[Start of section]

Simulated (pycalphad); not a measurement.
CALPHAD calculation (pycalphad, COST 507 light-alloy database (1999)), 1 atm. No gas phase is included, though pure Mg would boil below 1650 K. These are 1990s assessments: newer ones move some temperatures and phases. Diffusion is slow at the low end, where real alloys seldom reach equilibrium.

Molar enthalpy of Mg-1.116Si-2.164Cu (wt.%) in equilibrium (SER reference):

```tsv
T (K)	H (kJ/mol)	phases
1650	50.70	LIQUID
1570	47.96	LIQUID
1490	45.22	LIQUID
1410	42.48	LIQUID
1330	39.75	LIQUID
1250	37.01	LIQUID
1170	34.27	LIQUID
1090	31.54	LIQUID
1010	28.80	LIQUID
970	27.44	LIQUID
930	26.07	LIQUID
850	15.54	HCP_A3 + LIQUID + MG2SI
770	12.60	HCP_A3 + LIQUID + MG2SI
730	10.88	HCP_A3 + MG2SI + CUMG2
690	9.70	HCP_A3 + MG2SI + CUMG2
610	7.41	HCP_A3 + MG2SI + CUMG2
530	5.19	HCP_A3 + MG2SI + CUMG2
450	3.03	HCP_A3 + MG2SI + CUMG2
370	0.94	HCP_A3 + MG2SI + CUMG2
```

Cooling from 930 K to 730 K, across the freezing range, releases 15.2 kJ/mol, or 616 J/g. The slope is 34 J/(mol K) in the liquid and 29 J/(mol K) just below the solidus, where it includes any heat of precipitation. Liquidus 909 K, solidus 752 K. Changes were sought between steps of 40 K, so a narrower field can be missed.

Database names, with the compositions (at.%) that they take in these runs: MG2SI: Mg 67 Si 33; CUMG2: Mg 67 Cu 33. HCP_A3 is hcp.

[End of section]

◆ WORK REQUEST: Please give back exactly the lines of the listing above that run from the one containing "Molar enthalpy of" through the one containing "Cooling from 930", and only those.

◆ RESPONSE:
Molar enthalpy of Mg-1.116Si-2.164Cu (wt.%) in equilibrium (SER reference):

```tsv
T (K)	H (kJ/mol)	phases
1650	50.70	LIQUID
1570	47.96	LIQUID
1490	45.22	LIQUID
1410	42.48	LIQUID
1330	39.75	LIQUID
1250	37.01	LIQUID
1170	34.27	LIQUID
1090	31.54	LIQUID
1010	28.80	LIQUID
970	27.44	LIQUID
930	26.07	LIQUID
850	15.54	HCP_A3 + LIQUID + MG2SI
770	12.60	HCP_A3 + LIQUID + MG2SI
730	10.88	HCP_A3 + MG2SI + CUMG2
690	9.70	HCP_A3 + MG2SI + CUMG2
610	7.41	HCP_A3 + MG2SI + CUMG2
530	5.19	HCP_A3 + MG2SI + CUMG2
450	3.03	HCP_A3 + MG2SI + CUMG2
370	0.94	HCP_A3 + MG2SI + CUMG2
```

Cooling from 930 K to 730 K, across the freezing range, releases 15.2 kJ/mol, or 616 J/g. The slope is 34 J/(mol K) in the liquid and 29 J/(mol K) just below the solidus, where it includes any heat of precipitation. Liquidus 909 K, solidus 752 K. Changes were sought between steps of 40 K, so a narrower field can be missed.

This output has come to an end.